Please reproduce exactly the lines from the start of the records through the one containing "zero | zero |", and nothing more.

══ Information provided

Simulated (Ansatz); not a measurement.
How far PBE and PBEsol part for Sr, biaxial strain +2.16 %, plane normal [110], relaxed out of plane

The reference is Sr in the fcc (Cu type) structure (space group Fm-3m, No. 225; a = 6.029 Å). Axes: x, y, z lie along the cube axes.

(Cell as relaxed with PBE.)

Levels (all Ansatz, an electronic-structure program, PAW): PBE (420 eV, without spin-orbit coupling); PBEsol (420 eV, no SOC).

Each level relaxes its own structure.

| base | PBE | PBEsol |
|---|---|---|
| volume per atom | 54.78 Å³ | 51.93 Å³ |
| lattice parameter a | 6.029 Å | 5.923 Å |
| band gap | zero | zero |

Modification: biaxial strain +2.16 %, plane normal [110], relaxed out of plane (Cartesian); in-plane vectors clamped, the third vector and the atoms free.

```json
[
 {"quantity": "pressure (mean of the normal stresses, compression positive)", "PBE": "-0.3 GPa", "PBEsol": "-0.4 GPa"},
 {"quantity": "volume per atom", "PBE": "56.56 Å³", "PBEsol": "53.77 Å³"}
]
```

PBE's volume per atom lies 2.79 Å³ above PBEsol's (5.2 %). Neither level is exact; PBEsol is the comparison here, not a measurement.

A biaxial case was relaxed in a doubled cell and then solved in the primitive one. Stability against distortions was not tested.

════

Response box:
Simulated (Ansatz); not a measurement.
How far PBE and PBEsol part for Sr, biaxial strain +2.16 %, plane normal [110], relaxed out of plane

The reference is Sr in the fcc (Cu type) structure (space group Fm-3m, No. 225; a = 6.029 Å). Axes: x, y, z lie along the cube axes.

(Cell as relaxed with PBE.)

Levels (all Ansatz, an electronic-structure program, PAW): PBE (420 eV, without spin-orbit coupling); PBEsol (420 eV, no SOC).

Each level relaxes its own structure.

| base | PBE | PBEsol |
|---|---|---|
| volume per atom | 54.78 Å³ | 51.93 Å³ |
| lattice parameter a | 6.029 Å | 5.923 Å |
| band gap | zero | zero |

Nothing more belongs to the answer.